▸ Given data:
=== Section Start ===
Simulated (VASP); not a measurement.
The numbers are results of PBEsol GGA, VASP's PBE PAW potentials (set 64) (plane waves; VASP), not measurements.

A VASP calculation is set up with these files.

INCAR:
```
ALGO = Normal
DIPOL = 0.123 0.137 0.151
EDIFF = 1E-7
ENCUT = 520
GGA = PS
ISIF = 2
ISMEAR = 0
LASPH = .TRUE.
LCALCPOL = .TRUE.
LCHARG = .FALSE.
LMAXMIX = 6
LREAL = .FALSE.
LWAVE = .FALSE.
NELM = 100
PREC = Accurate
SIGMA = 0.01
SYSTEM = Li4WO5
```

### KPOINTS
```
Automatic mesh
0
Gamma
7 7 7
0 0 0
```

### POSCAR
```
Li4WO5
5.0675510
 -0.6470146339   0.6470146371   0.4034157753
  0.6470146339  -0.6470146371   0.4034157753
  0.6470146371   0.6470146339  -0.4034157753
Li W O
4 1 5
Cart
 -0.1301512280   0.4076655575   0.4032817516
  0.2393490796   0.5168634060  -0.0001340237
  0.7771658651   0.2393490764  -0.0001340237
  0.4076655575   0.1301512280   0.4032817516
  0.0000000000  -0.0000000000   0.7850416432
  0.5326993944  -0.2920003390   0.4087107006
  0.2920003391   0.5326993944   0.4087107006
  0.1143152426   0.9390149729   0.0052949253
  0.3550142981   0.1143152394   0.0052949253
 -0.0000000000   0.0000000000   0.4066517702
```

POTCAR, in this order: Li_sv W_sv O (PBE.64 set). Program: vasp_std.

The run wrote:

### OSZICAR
=== Section End ===

▸ Work item:
Beginning with the very first line of the material, please return exactly each line down to and including the one with "### KPOINTS".

▸ Answer space:
Simulated (VASP); not a measurement.
The numbers are results of PBEsol GGA, VASP's PBE PAW potentials (set 64) (plane waves; VASP), not measurements.

A VASP calculation is set up with these files.

INCAR:
```
ALGO = Normal
DIPOL = 0.123 0.137 0.151
EDIFF = 1E-7
ENCUT = 520
GGA = PS
ISIF = 2
ISMEAR = 0
LASPH = .TRUE.
LCALCPOL = .TRUE.
LCHARG = .FALSE.
LMAXMIX = 6
LREAL = .FALSE.
LWAVE = .FALSE.
NELM = 100
PREC = Accurate
SIGMA = 0.01
SYSTEM = Li4WO5
```

### KPOINTS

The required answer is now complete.